Requirement:
Below are entries. Reproduce exactly the lines between the line holding "(1) Predict the pressure." and the line holding "(3) zero (bands", inclusive, and only those.

● ● ● ●
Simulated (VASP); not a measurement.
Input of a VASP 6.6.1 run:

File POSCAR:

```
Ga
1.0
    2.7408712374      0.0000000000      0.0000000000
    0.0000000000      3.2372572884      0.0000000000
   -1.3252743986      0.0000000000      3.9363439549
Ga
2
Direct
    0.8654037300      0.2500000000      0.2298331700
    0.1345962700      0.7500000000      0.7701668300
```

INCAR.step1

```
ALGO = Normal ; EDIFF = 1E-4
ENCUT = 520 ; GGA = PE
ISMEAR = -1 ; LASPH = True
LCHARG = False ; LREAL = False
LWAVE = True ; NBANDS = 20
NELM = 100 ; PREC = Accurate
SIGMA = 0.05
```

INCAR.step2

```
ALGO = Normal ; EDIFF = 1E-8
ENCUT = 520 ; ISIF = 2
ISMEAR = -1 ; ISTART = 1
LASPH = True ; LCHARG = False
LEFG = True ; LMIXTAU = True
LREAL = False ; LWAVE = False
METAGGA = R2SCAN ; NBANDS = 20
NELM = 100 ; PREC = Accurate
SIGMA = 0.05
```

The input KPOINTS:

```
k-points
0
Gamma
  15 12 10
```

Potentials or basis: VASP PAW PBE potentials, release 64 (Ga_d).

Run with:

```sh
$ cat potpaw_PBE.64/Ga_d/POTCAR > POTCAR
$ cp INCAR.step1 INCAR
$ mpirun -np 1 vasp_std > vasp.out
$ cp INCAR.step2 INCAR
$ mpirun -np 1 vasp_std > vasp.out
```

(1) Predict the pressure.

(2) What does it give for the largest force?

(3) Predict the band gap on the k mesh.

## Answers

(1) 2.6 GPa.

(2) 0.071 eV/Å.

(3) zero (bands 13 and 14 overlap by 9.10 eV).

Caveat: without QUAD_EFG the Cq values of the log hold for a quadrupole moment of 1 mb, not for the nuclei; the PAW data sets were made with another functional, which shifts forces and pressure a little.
● ● ● ●

Task result:
(1) Predict the pressure.

(2) What does it give for the largest force?

(3) Predict the band gap on the k mesh.

## Answers

(1) 2.6 GPa.

(2) 0.071 eV/Å.

(3) zero (bands 13 and 14 overlap by 9.10 eV).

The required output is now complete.